• **Exercise**:
Please give the records below back in full, exactly as shown.

• **Data for analysis**:
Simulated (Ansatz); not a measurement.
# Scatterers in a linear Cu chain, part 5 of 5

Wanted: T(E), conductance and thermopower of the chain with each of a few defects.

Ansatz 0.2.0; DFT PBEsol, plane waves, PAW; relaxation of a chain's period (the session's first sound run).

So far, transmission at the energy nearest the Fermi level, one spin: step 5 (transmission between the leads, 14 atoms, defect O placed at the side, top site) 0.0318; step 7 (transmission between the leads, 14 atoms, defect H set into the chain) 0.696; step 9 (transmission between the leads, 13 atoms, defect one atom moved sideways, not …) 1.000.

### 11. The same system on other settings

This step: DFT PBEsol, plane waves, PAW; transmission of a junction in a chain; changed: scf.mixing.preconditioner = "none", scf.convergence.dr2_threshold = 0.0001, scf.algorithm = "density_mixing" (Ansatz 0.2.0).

• **Task output**:
Simulated (Ansatz); not a measurement.
# Scatterers in a linear Cu chain, part 5 of 5

Wanted: T(E), conductance and thermopower of the chain with each of a few defects.

Ansatz 0.2.0; DFT PBEsol, plane waves, PAW; relaxation of a chain's period (the session's first sound run).

So far, transmission at the energy nearest the Fermi level, one spin: step 5 (transmission between the leads, 14 atoms, defect O placed at the side, top site) 0.0318; step 7 (transmission between the leads, 14 atoms, defect H set into the chain) 0.696; step 9 (transmission between the leads, 13 atoms, defect one atom moved sideways, not …) 1.000.

### 11. The same system on other settings

This step: DFT PBEsol, plane waves, PAW; transmission of a junction in a chain; changed: scf.mixing.preconditioner = "none", scf.convergence.dr2_threshold = 0.0001, scf.algorithm = "density_mixing" (Ansatz 0.2.0).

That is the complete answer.